• **ACTIVITY**: After locating the line that contains "Level of theory: DFT" in the data below, set down exactly that line and each one after it through the line that contains "The candidates are", and nothing more.

• **DATA UNDER STUDY**:

== Segment start ==

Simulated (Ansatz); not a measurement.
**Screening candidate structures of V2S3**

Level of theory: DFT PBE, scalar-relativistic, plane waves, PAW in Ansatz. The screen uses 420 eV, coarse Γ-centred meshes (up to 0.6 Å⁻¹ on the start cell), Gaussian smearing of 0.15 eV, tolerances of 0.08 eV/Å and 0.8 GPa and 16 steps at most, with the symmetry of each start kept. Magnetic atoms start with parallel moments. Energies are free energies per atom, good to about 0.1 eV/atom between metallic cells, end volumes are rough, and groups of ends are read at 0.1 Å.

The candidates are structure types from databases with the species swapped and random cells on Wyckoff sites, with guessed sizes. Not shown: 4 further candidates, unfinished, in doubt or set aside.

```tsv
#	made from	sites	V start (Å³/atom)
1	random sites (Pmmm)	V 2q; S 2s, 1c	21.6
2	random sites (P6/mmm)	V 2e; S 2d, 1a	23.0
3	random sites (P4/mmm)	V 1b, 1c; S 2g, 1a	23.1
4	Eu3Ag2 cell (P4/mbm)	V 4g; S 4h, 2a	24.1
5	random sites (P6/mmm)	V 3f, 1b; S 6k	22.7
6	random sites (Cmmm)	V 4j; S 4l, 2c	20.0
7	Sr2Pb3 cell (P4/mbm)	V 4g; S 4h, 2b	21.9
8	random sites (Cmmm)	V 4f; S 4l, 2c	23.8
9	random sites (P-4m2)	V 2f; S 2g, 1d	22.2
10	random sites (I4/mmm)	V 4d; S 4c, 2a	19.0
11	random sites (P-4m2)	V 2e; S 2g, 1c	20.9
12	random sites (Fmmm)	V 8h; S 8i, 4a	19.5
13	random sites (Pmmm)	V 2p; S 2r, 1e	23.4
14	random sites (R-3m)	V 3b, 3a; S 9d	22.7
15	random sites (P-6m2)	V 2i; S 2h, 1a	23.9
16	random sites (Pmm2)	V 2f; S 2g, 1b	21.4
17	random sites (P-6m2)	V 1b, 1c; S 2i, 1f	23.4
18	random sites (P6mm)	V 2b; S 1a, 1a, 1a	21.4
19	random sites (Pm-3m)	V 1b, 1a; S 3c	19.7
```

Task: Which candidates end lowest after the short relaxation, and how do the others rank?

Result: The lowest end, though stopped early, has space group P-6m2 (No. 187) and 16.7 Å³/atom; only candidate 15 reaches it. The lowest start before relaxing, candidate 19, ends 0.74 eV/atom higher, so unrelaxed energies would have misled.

== Segment end ==

• **TASK OUTPUT**:
Level of theory: DFT PBE, scalar-relativistic, plane waves, PAW in Ansatz. The screen uses 420 eV, coarse Γ-centred meshes (up to 0.6 Å⁻¹ on the start cell), Gaussian smearing of 0.15 eV, tolerances of 0.08 eV/Å and 0.8 GPa and 16 steps at most, with the symmetry of each start kept. Magnetic atoms start with parallel moments. Energies are free energies per atom, good to about 0.1 eV/atom between metallic cells, end volumes are rough, and groups of ends are read at 0.1 Å.

The candidates are structure types from databases with the species swapped and random cells on Wyckoff sites, with guessed sizes. Not shown: 4 further candidates, unfinished, in doubt or set aside.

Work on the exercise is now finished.